****************

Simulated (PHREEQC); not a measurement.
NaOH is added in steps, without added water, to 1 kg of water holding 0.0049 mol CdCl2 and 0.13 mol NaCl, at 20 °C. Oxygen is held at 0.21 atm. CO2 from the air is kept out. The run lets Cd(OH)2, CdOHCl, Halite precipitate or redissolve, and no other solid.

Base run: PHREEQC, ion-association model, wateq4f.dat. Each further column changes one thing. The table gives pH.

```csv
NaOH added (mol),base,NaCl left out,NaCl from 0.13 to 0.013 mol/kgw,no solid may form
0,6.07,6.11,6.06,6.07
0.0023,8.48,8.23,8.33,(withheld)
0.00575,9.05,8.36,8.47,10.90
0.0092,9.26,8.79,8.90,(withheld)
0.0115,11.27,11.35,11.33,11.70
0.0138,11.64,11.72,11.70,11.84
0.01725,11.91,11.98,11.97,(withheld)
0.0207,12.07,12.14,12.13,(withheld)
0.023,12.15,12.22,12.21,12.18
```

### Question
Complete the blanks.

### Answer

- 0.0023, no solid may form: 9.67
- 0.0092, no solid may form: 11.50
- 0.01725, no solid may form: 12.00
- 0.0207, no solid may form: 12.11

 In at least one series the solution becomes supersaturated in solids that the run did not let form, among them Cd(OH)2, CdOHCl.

****************

Task item
Word for word, restate the data above from its first line down to and including the line with "Base run: PHREEQC, ion-association".

Problem solution
Simulated (PHREEQC); not a measurement.
NaOH is added in steps, without added water, to 1 kg of water holding 0.0049 mol CdCl2 and 0.13 mol NaCl, at 20 °C. Oxygen is held at 0.21 atm. CO2 from the air is kept out. The run lets Cd(OH)2, CdOHCl, Halite precipitate or redissolve, and no other solid.

Base run: PHREEQC, ion-association model, wateq4f.dat. Each further column changes one thing. The table gives pH.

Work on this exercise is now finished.